---------- Data records

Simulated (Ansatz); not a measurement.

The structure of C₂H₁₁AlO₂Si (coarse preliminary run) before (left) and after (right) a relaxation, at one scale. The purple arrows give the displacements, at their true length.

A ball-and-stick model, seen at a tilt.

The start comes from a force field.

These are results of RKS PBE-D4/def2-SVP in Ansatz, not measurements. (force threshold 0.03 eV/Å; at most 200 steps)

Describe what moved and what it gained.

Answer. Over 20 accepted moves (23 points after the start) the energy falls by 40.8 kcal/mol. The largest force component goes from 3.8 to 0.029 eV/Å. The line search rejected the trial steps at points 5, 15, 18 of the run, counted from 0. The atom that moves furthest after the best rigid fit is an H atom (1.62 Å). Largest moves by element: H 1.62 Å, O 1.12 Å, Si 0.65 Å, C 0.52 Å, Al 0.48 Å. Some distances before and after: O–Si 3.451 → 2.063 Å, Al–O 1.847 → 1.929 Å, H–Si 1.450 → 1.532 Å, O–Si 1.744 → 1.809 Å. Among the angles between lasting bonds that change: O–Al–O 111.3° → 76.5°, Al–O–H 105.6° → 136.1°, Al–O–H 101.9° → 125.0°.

--------------------

Your answer should be the lines above, from the line containing "The structure of" up to and including the line containing "Describe what moved and what it gained.", reproduced exactly and with nothing else.

The structure of C₂H₁₁AlO₂Si (coarse preliminary run) before (left) and after (right) a relaxation, at one scale. The purple arrows give the displacements, at their true length.

A ball-and-stick model, seen at a tilt.

The start comes from a force field.

These are results of RKS PBE-D4/def2-SVP in Ansatz, not measurements. (force threshold 0.03 eV/Å; at most 200 steps)

Describe what moved and what it gained.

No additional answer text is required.